**Material shown:**
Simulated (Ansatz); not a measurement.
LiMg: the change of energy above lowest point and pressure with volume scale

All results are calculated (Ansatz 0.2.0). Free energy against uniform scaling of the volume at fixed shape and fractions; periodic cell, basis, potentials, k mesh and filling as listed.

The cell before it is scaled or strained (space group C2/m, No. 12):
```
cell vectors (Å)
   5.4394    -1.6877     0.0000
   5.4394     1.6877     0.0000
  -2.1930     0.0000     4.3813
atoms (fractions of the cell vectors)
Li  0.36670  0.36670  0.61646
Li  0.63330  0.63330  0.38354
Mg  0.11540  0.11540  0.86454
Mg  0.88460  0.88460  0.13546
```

**Requirement:** Go through the listing above and reproduce all of it exactly.

**Exercise answer:**
Simulated (Ansatz); not a measurement.
LiMg: the change of energy above lowest point and pressure with volume scale

All results are calculated (Ansatz 0.2.0). Free energy against uniform scaling of the volume at fixed shape and fractions; periodic cell, basis, potentials, k mesh and filling as listed.

The cell before it is scaled or strained (space group C2/m, No. 12):
```
cell vectors (Å)
   5.4394    -1.6877     0.0000
   5.4394     1.6877     0.0000
  -2.1930     0.0000     4.3813
atoms (fractions of the cell vectors)
Li  0.36670  0.36670  0.61646
Li  0.63330  0.63330  0.38354
Mg  0.11540  0.11540  0.86454
Mg  0.88460  0.88460  0.13546
```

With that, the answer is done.